= BRIEF =
Write out the following listing's lines from the one with "The layer is" to the one with "Space group Pmmm.", exactly, with both included and no others.

= INFORMATION =
*** Block opens ***
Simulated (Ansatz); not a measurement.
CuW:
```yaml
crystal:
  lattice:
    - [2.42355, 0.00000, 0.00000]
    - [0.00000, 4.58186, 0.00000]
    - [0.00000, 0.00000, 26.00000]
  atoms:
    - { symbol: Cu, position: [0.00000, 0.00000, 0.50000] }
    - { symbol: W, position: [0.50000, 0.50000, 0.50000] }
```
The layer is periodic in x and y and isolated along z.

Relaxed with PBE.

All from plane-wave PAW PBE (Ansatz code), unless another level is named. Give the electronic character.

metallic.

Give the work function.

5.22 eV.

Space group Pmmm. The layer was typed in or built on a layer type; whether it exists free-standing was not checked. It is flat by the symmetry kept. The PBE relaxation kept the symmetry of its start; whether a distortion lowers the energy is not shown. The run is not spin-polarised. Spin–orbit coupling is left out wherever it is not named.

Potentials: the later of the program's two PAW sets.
*** Block closes ***

= PROBLEM SOLUTION =
The layer is periodic in x and y and isolated along z.

Relaxed with PBE.

All from plane-wave PAW PBE (Ansatz code), unless another level is named. Give the electronic character.

metallic.

Give the work function.

5.22 eV.

Space group Pmmm. The layer was typed in or built on a layer type; whether it exists free-standing was not checked. It is flat by the symmetry kept. The PBE relaxation kept the symmetry of its start; whether a distortion lowers the energy is not shown. The run is not spin-polarised. Spin–orbit coupling is left out wherever it is not named.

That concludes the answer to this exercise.